*** Opening THE DATA ***

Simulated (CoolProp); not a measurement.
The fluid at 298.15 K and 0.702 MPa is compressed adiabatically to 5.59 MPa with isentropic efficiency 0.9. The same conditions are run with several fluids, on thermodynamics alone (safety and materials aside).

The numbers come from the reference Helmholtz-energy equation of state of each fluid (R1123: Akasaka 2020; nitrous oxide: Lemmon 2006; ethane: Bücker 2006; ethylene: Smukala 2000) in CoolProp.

*** Closing THE DATA ***

Print the listing in full, exactly as given.

Simulated (CoolProp); not a measurement.
The fluid at 298.15 K and 0.702 MPa is compressed adiabatically to 5.59 MPa with isentropic efficiency 0.9. The same conditions are run with several fluids, on thermodynamics alone (safety and materials aside).

The numbers come from the reference Helmholtz-energy equation of state of each fluid (R1123: Akasaka 2020; nitrous oxide: Lemmon 2006; ethane: Bücker 2006; ethylene: Smukala 2000) in CoolProp.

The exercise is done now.